• **Work order**:
Write out again each line of the material below, unchanged, from the first one to the line that holds "No atom moves".

• **Given information**:
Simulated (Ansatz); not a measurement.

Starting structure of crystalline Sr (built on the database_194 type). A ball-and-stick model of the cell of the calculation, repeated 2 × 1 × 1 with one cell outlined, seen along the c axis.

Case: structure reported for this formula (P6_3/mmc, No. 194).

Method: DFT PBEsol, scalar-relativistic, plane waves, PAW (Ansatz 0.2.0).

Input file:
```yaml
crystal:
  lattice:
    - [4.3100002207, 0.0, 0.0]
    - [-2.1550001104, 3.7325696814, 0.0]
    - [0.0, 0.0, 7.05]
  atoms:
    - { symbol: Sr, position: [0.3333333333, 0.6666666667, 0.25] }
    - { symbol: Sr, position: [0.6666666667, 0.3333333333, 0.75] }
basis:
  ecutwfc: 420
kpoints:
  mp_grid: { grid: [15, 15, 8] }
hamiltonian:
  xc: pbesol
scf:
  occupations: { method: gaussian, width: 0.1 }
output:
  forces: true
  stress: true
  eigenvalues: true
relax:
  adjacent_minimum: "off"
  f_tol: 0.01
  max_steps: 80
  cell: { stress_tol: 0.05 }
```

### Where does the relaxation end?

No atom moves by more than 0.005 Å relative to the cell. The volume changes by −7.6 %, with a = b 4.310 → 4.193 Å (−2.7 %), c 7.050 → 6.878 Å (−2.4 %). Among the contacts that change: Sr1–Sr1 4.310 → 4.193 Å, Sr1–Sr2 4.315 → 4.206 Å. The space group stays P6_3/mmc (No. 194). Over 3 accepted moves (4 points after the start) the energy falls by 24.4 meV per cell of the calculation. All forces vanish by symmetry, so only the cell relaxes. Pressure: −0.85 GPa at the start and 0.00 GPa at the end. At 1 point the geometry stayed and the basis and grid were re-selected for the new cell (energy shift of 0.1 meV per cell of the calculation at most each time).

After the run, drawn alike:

• **Your response**:
Simulated (Ansatz); not a measurement.

Starting structure of crystalline Sr (built on the database_194 type). A ball-and-stick model of the cell of the calculation, repeated 2 × 1 × 1 with one cell outlined, seen along the c axis.

Case: structure reported for this formula (P6_3/mmc, No. 194).

Method: DFT PBEsol, scalar-relativistic, plane waves, PAW (Ansatz 0.2.0).

Input file:
```yaml
crystal:
  lattice:
    - [4.3100002207, 0.0, 0.0]
    - [-2.1550001104, 3.7325696814, 0.0]
    - [0.0, 0.0, 7.05]
  atoms:
    - { symbol: Sr, position: [0.3333333333, 0.6666666667, 0.25] }
    - { symbol: Sr, position: [0.6666666667, 0.3333333333, 0.75] }
basis:
  ecutwfc: 420
kpoints:
  mp_grid: { grid: [15, 15, 8] }
hamiltonian:
  xc: pbesol
scf:
  occupations: { method: gaussian, width: 0.1 }
output:
  forces: true
  stress: true
  eigenvalues: true
relax:
  adjacent_minimum: "off"
  f_tol: 0.01
  max_steps: 80
  cell: { stress_tol: 0.05 }
```

### Where does the relaxation end?

No atom moves by more than 0.005 Å relative to the cell. The volume changes by −7.6 %, with a = b 4.310 → 4.193 Å (−2.7 %), c 7.050 → 6.878 Å (−2.4 %). Among the contacts that change: Sr1–Sr1 4.310 → 4.193 Å, Sr1–Sr2 4.315 → 4.206 Å. The space group stays P6_3/mmc (No. 194). Over 3 accepted moves (4 points after the start) the energy falls by 24.4 meV per cell of the calculation. All forces vanish by symmetry, so only the cell relaxes. Pressure: −0.85 GPa at the start and 0.00 GPa at the end. At 1 point the geometry stayed and the basis and grid were re-selected for the new cell (energy shift of 0.1 meV per cell of the calculation at most each time).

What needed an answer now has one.